* * * * * * *

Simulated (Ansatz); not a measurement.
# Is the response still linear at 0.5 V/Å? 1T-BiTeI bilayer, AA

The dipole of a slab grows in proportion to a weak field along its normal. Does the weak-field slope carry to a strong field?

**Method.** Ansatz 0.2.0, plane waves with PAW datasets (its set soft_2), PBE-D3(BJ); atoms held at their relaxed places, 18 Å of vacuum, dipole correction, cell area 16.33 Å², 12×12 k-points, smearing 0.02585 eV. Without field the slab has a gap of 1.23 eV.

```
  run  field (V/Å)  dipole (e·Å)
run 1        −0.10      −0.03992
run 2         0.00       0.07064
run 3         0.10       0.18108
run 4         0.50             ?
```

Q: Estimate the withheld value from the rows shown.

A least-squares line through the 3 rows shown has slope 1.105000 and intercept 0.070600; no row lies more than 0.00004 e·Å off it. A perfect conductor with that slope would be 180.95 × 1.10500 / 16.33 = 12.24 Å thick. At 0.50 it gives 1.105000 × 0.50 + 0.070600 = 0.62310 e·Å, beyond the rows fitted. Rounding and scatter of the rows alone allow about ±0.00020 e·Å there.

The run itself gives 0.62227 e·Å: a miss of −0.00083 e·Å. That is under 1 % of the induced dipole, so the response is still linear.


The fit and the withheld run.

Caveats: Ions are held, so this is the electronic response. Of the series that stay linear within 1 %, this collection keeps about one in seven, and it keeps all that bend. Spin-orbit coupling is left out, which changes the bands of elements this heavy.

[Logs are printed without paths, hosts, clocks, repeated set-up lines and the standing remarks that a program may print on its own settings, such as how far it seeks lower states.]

* * * * * * *

ACTION ITEM:
The answer must hold exactly the lines of the entries above, from the first line through the line that contains "Q: Estimate the", and no others.

PROBLEM SOLUTION:
Simulated (Ansatz); not a measurement.
# Is the response still linear at 0.5 V/Å? 1T-BiTeI bilayer, AA

The dipole of a slab grows in proportion to a weak field along its normal. Does the weak-field slope carry to a strong field?

**Method.** Ansatz 0.2.0, plane waves with PAW datasets (its set soft_2), PBE-D3(BJ); atoms held at their relaxed places, 18 Å of vacuum, dipole correction, cell area 16.33 Å², 12×12 k-points, smearing 0.02585 eV. Without field the slab has a gap of 1.23 eV.

```
  run  field (V/Å)  dipole (e·Å)
run 1        −0.10      −0.03992
run 2         0.00       0.07064
run 3         0.10       0.18108
run 4         0.50             ?
```

Q: Estimate the withheld value from the rows shown.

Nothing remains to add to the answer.